> _Activity_
Beginning with the line below that contains "Program: Ansatz 0.2.0" and ending with the line that contains "- Free energy: -9320.2762", copy every line exactly. Copy nothing else.

Given data: Begin

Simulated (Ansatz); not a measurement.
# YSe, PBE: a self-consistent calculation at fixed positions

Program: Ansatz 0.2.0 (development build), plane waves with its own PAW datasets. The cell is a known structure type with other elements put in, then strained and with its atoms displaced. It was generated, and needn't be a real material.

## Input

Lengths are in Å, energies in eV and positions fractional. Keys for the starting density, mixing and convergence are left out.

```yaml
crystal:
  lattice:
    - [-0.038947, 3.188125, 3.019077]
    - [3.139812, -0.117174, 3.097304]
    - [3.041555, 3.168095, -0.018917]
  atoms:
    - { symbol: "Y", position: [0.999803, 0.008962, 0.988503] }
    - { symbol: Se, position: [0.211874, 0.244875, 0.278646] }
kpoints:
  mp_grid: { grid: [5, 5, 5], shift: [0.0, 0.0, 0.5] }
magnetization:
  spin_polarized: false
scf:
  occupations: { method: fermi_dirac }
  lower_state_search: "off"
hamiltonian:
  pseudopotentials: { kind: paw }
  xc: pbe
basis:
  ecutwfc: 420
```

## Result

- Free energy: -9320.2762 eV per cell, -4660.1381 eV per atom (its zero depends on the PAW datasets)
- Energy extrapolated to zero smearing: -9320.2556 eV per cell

Given data: End

> _Task result_
Program: Ansatz 0.2.0 (development build), plane waves with its own PAW datasets. The cell is a known structure type with other elements put in, then strained and with its atoms displaced. It was generated, and needn't be a real material.

## Input

Lengths are in Å, energies in eV and positions fractional. Keys for the starting density, mixing and convergence are left out.

```yaml
crystal:
  lattice:
    - [-0.038947, 3.188125, 3.019077]
    - [3.139812, -0.117174, 3.097304]
    - [3.041555, 3.168095, -0.018917]
  atoms:
    - { symbol: "Y", position: [0.999803, 0.008962, 0.988503] }
    - { symbol: Se, position: [0.211874, 0.244875, 0.278646] }
kpoints:
  mp_grid: { grid: [5, 5, 5], shift: [0.0, 0.0, 0.5] }
magnetization:
  spin_polarized: false
scf:
  occupations: { method: fermi_dirac }
  lower_state_search: "off"
hamiltonian:
  pseudopotentials: { kind: paw }
  xc: pbe
basis:
  ecutwfc: 420
```

## Result

- Free energy: -9320.2762 eV per cell, -4660.1381 eV per atom (its zero depends on the PAW datasets)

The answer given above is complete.